→ **Task item**:
Copy down the listing below exactly, please, including every line.

:::

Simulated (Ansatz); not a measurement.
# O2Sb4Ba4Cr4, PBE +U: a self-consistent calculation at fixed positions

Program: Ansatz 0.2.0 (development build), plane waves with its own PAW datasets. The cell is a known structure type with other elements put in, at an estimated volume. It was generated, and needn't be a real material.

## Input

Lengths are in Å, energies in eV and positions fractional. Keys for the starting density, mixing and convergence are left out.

:::

→ **Exercise result**:
Simulated (Ansatz); not a measurement.
# O2Sb4Ba4Cr4, PBE +U: a self-consistent calculation at fixed positions

Program: Ansatz 0.2.0 (development build), plane waves with its own PAW datasets. The cell is a known structure type with other elements put in, at an estimated volume. It was generated, and needn't be a real material.

## Input

Lengths are in Å, energies in eV and positions fractional. Keys for the starting density, mixing and convergence are left out.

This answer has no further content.